> **Assigned task**
Lines to restate from the data below: from the one containing "# BAs: band edges against volume, part 2 of 2" to the one containing "V/V0 = 1.06**", both included. Give them again exactly, and only them.

Top of Information

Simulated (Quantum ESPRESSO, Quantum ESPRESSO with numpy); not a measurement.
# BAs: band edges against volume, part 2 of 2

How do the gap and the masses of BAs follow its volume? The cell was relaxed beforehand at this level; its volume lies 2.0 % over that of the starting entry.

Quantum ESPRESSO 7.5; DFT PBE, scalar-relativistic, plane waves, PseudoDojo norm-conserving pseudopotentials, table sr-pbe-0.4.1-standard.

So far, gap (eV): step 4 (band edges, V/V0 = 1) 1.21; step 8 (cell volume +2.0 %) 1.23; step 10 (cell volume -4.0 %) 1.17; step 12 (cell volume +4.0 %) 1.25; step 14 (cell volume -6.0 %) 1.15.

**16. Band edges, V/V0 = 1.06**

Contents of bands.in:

Bottom of Information

> **Task output**
# BAs: band edges against volume, part 2 of 2

How do the gap and the masses of BAs follow its volume? The cell was relaxed beforehand at this level; its volume lies 2.0 % over that of the starting entry.

Quantum ESPRESSO 7.5; DFT PBE, scalar-relativistic, plane waves, PseudoDojo norm-conserving pseudopotentials, table sr-pbe-0.4.1-standard.

So far, gap (eV): step 4 (band edges, V/V0 = 1) 1.21; step 8 (cell volume +2.0 %) 1.23; step 10 (cell volume -4.0 %) 1.17; step 12 (cell volume +4.0 %) 1.25; step 14 (cell volume -6.0 %) 1.15.

**16. Band edges, V/V0 = 1.06**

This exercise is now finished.